--- REQUIREMENT ---
Repeat the listing below exactly as given.

-- Opening Marker --
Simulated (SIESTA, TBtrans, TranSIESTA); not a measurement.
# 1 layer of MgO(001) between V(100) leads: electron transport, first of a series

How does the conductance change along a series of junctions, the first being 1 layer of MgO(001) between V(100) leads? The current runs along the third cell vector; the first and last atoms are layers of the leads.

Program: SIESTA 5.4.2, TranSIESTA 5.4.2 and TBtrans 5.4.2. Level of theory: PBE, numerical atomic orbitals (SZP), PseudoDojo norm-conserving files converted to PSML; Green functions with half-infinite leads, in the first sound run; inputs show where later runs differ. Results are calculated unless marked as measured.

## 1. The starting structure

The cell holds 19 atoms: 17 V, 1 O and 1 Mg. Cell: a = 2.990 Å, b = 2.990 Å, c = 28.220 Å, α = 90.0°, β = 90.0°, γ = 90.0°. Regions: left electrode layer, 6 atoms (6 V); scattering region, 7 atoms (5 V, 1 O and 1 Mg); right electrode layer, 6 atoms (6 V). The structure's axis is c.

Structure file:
-- Closing Marker --

--- ANSWER SECTION ---
Simulated (SIESTA, TBtrans, TranSIESTA); not a measurement.
# 1 layer of MgO(001) between V(100) leads: electron transport, first of a series

How does the conductance change along a series of junctions, the first being 1 layer of MgO(001) between V(100) leads? The current runs along the third cell vector; the first and last atoms are layers of the leads.

Program: SIESTA 5.4.2, TranSIESTA 5.4.2 and TBtrans 5.4.2. Level of theory: PBE, numerical atomic orbitals (SZP), PseudoDojo norm-conserving files converted to PSML; Green functions with half-infinite leads, in the first sound run; inputs show where later runs differ. Results are calculated unless marked as measured.

## 1. The starting structure

The cell holds 19 atoms: 17 V, 1 O and 1 Mg. Cell: a = 2.990 Å, b = 2.990 Å, c = 28.220 Å, α = 90.0°, β = 90.0°, γ = 90.0°. Regions: left electrode layer, 6 atoms (6 V); scattering region, 7 atoms (5 V, 1 O and 1 Mg); right electrode layer, 6 atoms (6 V). The structure's axis is c.

Structure file:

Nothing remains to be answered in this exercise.